- Required action:
Without any change, set down every record below.

- Data excerpts:
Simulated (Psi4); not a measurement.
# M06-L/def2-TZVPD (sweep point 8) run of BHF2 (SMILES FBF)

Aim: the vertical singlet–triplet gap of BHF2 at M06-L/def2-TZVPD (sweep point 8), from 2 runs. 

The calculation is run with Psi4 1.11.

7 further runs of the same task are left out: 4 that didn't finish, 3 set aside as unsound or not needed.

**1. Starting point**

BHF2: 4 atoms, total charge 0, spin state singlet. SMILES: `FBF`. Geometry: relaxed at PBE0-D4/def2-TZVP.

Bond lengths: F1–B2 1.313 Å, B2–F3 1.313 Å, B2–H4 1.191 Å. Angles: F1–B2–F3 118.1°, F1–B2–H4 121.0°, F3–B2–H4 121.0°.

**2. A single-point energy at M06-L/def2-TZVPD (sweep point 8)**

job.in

- Expected answer:
Simulated (Psi4); not a measurement.
# M06-L/def2-TZVPD (sweep point 8) run of BHF2 (SMILES FBF)

Aim: the vertical singlet–triplet gap of BHF2 at M06-L/def2-TZVPD (sweep point 8), from 2 runs. 

The calculation is run with Psi4 1.11.

7 further runs of the same task are left out: 4 that didn't finish, 3 set aside as unsound or not needed.

**1. Starting point**

BHF2: 4 atoms, total charge 0, spin state singlet. SMILES: `FBF`. Geometry: relaxed at PBE0-D4/def2-TZVP.

Bond lengths: F1–B2 1.313 Å, B2–F3 1.313 Å, B2–H4 1.191 Å. Angles: F1–B2–F3 118.1°, F1–B2–H4 121.0°, F3–B2–H4 121.0°.

**2. A single-point energy at M06-L/def2-TZVPD (sweep point 8)**

job.in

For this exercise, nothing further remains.